Assignment - Every single entry below should be reproduced verbatim.

Data under study -
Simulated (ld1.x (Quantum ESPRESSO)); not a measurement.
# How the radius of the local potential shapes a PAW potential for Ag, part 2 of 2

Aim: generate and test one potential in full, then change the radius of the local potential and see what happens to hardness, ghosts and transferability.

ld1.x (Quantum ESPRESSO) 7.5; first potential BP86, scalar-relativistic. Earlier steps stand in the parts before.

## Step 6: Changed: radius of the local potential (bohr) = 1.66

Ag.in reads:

Exercise response -
Simulated (ld1.x (Quantum ESPRESSO)); not a measurement.
# How the radius of the local potential shapes a PAW potential for Ag, part 2 of 2

Aim: generate and test one potential in full, then change the radius of the local potential and see what happens to hardness, ghosts and transferability.

ld1.x (Quantum ESPRESSO) 7.5; first potential BP86, scalar-relativistic. Earlier steps stand in the parts before.

## Step 6: Changed: radius of the local potential (bohr) = 1.66

Ag.in reads:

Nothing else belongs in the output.